**Available data:**

--*--

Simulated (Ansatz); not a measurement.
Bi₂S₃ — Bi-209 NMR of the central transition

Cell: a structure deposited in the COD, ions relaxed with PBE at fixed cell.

--*--

**Action item:**
Go through the data and copy each line exactly as it was written.

**Task response:**
Simulated (Ansatz); not a measurement.
Bi₂S₃ — Bi-209 NMR of the central transition

Cell: a structure deposited in the COD, ions relaxed with PBE at fixed cell.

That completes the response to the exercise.